- Work order
For the entries below, the result should be an exact transcription of the lines from the one with "Functional | PBE |" up to and including the one with "correction | no |", and only those.

(Data shown Opens)
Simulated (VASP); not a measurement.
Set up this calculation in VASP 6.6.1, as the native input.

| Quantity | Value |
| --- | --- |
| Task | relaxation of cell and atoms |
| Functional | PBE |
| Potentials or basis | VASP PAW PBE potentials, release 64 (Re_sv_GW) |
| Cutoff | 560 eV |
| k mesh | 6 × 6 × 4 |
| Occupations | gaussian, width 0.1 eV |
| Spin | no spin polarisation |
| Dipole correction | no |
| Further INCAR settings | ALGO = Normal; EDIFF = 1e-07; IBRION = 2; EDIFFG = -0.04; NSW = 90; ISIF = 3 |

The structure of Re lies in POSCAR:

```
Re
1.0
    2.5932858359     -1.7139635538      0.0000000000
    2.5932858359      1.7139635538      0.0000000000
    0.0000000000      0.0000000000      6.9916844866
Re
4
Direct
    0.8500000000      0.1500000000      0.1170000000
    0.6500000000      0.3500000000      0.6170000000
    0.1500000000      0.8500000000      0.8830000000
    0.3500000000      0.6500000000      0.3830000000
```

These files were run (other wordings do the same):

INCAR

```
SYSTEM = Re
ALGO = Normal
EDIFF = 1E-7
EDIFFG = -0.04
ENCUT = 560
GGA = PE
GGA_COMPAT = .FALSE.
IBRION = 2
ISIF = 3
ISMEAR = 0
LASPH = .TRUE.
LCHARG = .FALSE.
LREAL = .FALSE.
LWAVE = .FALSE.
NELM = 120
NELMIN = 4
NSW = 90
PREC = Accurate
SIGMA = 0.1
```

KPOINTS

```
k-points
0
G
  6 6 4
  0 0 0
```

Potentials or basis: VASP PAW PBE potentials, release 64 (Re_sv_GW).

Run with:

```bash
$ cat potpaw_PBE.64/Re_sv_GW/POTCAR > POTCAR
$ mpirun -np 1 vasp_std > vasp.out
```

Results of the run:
(Data shown Closes)

- Task response
| Functional | PBE |
| Potentials or basis | VASP PAW PBE potentials, release 64 (Re_sv_GW) |
| Cutoff | 560 eV |
| k mesh | 6 × 6 × 4 |
| Occupations | gaussian, width 0.1 eV |
| Spin | no spin polarisation |
| Dipole correction | no |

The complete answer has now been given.